__Activity__
Your answer must be every line below, repeated exactly.

--------------------------------

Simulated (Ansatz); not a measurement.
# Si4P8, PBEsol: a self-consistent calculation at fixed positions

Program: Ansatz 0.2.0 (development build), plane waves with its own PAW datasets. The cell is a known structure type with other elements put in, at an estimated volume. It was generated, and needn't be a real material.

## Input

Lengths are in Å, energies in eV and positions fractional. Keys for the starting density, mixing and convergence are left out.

--------------------------------

__Answer area__
Simulated (Ansatz); not a measurement.
# Si4P8, PBEsol: a self-consistent calculation at fixed positions

Program: Ansatz 0.2.0 (development build), plane waves with its own PAW datasets. The cell is a known structure type with other elements put in, at an estimated volume. It was generated, and needn't be a real material.

## Input

Lengths are in Å, energies in eV and positions fractional. Keys for the starting density, mixing and convergence are left out.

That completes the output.